§ **REQUIRED ACTION**
Print the listing below again. Change nothing.

━━━━━ INFORMATION GIVEN ━━━━━
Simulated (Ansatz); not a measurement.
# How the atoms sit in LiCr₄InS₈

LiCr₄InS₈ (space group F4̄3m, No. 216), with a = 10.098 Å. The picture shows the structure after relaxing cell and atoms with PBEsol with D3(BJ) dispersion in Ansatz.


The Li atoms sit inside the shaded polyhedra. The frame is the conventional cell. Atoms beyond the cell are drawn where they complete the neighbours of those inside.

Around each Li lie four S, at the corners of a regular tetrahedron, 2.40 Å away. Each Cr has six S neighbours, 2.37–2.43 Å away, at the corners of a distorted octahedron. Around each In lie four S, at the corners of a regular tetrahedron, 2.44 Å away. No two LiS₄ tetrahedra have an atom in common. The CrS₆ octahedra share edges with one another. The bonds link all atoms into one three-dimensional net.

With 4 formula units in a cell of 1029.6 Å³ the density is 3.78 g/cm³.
━━━━━

§ **TASK SOLUTION**
Simulated (Ansatz); not a measurement.
# How the atoms sit in LiCr₄InS₈

LiCr₄InS₈ (space group F4̄3m, No. 216), with a = 10.098 Å. The picture shows the structure after relaxing cell and atoms with PBEsol with D3(BJ) dispersion in Ansatz.


The Li atoms sit inside the shaded polyhedra. The frame is the conventional cell. Atoms beyond the cell are drawn where they complete the neighbours of those inside.

Around each Li lie four S, at the corners of a regular tetrahedron, 2.40 Å away. Each Cr has six S neighbours, 2.37–2.43 Å away, at the corners of a distorted octahedron. Around each In lie four S, at the corners of a regular tetrahedron, 2.44 Å away. No two LiS₄ tetrahedra have an atom in common. The CrS₆ octahedra share edges with one another. The bonds link all atoms into one three-dimensional net.

With 4 formula units in a cell of 1029.6 Å³ the density is 3.78 g/cm³.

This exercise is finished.